> _Data listing_
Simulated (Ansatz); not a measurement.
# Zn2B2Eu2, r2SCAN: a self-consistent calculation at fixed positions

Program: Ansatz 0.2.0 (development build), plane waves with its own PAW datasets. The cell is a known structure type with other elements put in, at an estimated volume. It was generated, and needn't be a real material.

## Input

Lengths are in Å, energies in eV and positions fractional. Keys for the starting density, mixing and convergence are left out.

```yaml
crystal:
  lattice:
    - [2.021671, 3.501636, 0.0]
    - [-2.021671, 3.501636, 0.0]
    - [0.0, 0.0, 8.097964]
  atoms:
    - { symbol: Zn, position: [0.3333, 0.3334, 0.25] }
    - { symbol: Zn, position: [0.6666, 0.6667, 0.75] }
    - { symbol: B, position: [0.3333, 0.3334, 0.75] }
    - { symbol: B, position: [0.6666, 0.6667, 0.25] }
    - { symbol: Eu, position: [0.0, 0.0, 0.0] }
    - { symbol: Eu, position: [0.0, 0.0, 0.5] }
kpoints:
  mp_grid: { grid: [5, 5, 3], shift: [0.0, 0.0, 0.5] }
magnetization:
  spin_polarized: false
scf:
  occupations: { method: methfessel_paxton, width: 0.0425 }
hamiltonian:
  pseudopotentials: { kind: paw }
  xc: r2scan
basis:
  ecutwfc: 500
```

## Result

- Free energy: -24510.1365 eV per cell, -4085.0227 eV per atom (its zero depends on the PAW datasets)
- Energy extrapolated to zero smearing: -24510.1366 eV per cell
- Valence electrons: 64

> _Requirement_
The first line of the records and every line down to the line with "# Zn2B2Eu2, r2SCAN: a" must be quoted exactly; leave out all else.

> _Your solution_
Simulated (Ansatz); not a measurement.
# Zn2B2Eu2, r2SCAN: a self-consistent calculation at fixed positions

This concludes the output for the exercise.